[Raw data Boundary: Start]
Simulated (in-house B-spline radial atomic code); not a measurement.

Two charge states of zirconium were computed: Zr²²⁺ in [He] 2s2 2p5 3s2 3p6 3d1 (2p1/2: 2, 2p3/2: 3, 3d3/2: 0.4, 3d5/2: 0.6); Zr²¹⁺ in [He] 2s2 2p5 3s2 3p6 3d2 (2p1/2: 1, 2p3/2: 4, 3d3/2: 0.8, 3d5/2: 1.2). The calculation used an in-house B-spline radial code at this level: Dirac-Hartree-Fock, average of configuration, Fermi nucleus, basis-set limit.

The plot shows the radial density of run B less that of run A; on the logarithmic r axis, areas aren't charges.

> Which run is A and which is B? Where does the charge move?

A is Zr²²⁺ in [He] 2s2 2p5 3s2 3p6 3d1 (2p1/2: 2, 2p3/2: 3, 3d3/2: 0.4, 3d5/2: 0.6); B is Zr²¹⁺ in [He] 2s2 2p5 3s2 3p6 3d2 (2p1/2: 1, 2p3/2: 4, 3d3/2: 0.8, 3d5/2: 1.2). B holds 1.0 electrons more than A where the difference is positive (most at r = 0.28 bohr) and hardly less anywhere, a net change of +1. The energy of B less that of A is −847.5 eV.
[Raw data Boundary: End]

• Work task
Beginning at the line with "Two charge states" and ending at the line with "the charge move?", reproduce each line of the data above exactly, and add no other lines.

• Your solution
Two charge states of zirconium were computed: Zr²²⁺ in [He] 2s2 2p5 3s2 3p6 3d1 (2p1/2: 2, 2p3/2: 3, 3d3/2: 0.4, 3d5/2: 0.6); Zr²¹⁺ in [He] 2s2 2p5 3s2 3p6 3d2 (2p1/2: 1, 2p3/2: 4, 3d3/2: 0.8, 3d5/2: 1.2). The calculation used an in-house B-spline radial code at this level: Dirac-Hartree-Fock, average of configuration, Fermi nucleus, basis-set limit.

The plot shows the radial density of run B less that of run A; on the logarithmic r axis, areas aren't charges.

> Which run is A and which is B? Where does the charge move?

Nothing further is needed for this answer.